REQUIREMENT>
Output the entries below exactly, from the first line to the line holding "### What do the ELF domains correspond to?", both included.

INPUT DATA>
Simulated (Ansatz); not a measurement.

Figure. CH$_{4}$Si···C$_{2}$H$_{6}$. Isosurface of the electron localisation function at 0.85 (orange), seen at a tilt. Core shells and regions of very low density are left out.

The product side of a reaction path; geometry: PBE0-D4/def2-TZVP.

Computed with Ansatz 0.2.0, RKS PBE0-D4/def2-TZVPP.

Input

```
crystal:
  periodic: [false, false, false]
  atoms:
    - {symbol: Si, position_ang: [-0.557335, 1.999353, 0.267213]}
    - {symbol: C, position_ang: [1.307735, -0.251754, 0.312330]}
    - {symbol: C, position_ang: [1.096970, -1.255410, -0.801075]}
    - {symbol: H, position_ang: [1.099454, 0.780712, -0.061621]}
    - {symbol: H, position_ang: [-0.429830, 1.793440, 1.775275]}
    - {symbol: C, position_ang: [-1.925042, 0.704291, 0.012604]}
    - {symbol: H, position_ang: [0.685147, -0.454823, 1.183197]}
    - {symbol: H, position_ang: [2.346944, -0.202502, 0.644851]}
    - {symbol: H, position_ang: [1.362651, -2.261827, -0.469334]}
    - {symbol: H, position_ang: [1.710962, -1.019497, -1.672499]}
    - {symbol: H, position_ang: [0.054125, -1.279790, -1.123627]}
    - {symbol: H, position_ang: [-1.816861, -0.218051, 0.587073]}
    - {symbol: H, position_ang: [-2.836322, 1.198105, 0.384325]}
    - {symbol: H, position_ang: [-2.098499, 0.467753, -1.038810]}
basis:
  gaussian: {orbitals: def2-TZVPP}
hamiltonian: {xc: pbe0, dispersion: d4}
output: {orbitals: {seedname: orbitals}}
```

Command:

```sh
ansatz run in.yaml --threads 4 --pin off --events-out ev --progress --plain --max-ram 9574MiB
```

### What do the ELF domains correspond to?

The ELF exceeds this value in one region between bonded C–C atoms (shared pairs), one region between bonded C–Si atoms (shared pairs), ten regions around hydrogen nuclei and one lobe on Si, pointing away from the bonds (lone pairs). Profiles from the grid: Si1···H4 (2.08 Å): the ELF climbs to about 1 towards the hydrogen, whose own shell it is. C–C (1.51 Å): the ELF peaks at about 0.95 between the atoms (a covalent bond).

ANSWER BOX>
Simulated (Ansatz); not a measurement.

Figure. CH$_{4}$Si···C$_{2}$H$_{6}$. Isosurface of the electron localisation function at 0.85 (orange), seen at a tilt. Core shells and regions of very low density are left out.

The product side of a reaction path; geometry: PBE0-D4/def2-TZVP.

Computed with Ansatz 0.2.0, RKS PBE0-D4/def2-TZVPP.

Input

```
crystal:
  periodic: [false, false, false]
  atoms:
    - {symbol: Si, position_ang: [-0.557335, 1.999353, 0.267213]}
    - {symbol: C, position_ang: [1.307735, -0.251754, 0.312330]}
    - {symbol: C, position_ang: [1.096970, -1.255410, -0.801075]}
    - {symbol: H, position_ang: [1.099454, 0.780712, -0.061621]}
    - {symbol: H, position_ang: [-0.429830, 1.793440, 1.775275]}
    - {symbol: C, position_ang: [-1.925042, 0.704291, 0.012604]}
    - {symbol: H, position_ang: [0.685147, -0.454823, 1.183197]}
    - {symbol: H, position_ang: [2.346944, -0.202502, 0.644851]}
    - {symbol: H, position_ang: [1.362651, -2.261827, -0.469334]}
    - {symbol: H, position_ang: [1.710962, -1.019497, -1.672499]}
    - {symbol: H, position_ang: [0.054125, -1.279790, -1.123627]}
    - {symbol: H, position_ang: [-1.816861, -0.218051, 0.587073]}
    - {symbol: H, position_ang: [-2.836322, 1.198105, 0.384325]}
    - {symbol: H, position_ang: [-2.098499, 0.467753, -1.038810]}
basis:
  gaussian: {orbitals: def2-TZVPP}
hamiltonian: {xc: pbe0, dispersion: d4}
output: {orbitals: {seedname: orbitals}}
```

Command:

```sh
ansatz run in.yaml --threads 4 --pin off --events-out ev --progress --plain --max-ram 9574MiB
```

### What do the ELF domains correspond to?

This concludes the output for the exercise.